SOURCE MATERIAL:
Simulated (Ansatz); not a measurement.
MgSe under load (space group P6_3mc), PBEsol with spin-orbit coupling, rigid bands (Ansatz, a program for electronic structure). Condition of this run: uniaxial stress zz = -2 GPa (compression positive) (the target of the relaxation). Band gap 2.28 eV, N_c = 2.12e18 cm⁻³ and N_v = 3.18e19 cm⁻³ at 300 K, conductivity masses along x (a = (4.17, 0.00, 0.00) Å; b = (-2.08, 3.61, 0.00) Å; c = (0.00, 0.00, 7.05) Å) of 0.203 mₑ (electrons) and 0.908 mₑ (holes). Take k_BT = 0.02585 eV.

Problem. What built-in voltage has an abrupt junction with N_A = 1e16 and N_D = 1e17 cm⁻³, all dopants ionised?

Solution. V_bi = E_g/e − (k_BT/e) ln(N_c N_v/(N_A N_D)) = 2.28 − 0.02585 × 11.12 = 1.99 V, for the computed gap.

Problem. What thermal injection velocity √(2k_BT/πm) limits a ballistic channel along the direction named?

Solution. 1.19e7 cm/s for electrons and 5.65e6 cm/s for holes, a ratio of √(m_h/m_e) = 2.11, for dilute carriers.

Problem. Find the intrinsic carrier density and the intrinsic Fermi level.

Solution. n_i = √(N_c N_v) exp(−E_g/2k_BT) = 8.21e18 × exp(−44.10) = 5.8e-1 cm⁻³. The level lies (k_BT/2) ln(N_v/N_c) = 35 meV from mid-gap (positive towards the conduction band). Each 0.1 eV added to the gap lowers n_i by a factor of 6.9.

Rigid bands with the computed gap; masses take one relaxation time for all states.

EXERCISE: For this exercise, repeat exactly the lines of the data above from the one with "Problem. What built-in" down to the one with "Solution. n_i = √(N_c", both end lines included.

EXERCISE SOLUTION:
Problem. What built-in voltage has an abrupt junction with N_A = 1e16 and N_D = 1e17 cm⁻³, all dopants ionised?

Solution. V_bi = E_g/e − (k_BT/e) ln(N_c N_v/(N_A N_D)) = 2.28 − 0.02585 × 11.12 = 1.99 V, for the computed gap.

Problem. What thermal injection velocity √(2k_BT/πm) limits a ballistic channel along the direction named?

Solution. 1.19e7 cm/s for electrons and 5.65e6 cm/s for holes, a ratio of √(m_h/m_e) = 2.11, for dilute carriers.

Problem. Find the intrinsic carrier density and the intrinsic Fermi level.

Solution. n_i = √(N_c N_v) exp(−E_g/2k_BT) = 8.21e18 × exp(−44.10) = 5.8e-1 cm⁻³. The level lies (k_BT/2) ln(N_v/N_c) = 35 meV from mid-gap (positive towards the conduction band). Each 0.1 eV added to the gap lowers n_i by a factor of 6.9.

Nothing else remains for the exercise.